Extracted records:
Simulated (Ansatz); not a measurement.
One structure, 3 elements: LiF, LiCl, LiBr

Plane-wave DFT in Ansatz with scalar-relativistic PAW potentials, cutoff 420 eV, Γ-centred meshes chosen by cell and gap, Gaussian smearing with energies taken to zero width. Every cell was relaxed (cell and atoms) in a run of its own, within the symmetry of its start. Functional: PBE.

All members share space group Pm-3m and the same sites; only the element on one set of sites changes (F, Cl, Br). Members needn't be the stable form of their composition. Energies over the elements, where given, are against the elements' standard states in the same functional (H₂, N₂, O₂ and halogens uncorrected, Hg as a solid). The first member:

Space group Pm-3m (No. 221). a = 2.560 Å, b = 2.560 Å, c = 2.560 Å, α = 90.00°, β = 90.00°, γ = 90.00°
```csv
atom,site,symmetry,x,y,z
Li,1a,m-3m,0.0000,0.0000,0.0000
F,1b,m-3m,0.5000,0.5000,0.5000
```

Work item:
Each line from the first line of the entries up to and including the line containing "Plane-wave DFT in" should be transcribed exactly, with all other lines left out.

Answer section:
Simulated (Ansatz); not a measurement.
One structure, 3 elements: LiF, LiCl, LiBr

Plane-wave DFT in Ansatz with scalar-relativistic PAW potentials, cutoff 420 eV, Γ-centred meshes chosen by cell and gap, Gaussian smearing with energies taken to zero width. Every cell was relaxed (cell and atoms) in a run of its own, within the symmetry of its start. Functional: PBE.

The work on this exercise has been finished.